- **Exercise**: Your task is to quote the records from their first line through the line containing "E. 6 layers", with nothing added or left out.

*** Data excerpts Section Begins ***
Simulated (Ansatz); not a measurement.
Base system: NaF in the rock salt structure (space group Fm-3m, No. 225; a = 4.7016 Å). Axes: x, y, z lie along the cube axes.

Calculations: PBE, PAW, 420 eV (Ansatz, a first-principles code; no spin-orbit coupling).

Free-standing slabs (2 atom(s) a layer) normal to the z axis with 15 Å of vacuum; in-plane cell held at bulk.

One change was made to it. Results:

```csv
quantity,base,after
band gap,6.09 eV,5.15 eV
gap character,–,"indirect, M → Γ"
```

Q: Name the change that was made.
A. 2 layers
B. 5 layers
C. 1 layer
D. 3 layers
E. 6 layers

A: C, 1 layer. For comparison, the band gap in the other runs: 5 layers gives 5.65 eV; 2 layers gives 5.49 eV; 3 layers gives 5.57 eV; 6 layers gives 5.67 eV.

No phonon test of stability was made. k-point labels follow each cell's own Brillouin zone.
*** Data excerpts Section Ends ***

- **Response area**:
Simulated (Ansatz); not a measurement.
Base system: NaF in the rock salt structure (space group Fm-3m, No. 225; a = 4.7016 Å). Axes: x, y, z lie along the cube axes.

Calculations: PBE, PAW, 420 eV (Ansatz, a first-principles code; no spin-orbit coupling).

Free-standing slabs (2 atom(s) a layer) normal to the z axis with 15 Å of vacuum; in-plane cell held at bulk.

One change was made to it. Results:

```csv
quantity,base,after
band gap,6.09 eV,5.15 eV
gap character,–,"indirect, M → Γ"
```

Q: Name the change that was made.
A. 2 layers
B. 5 layers
C. 1 layer
D. 3 layers
E. 6 layers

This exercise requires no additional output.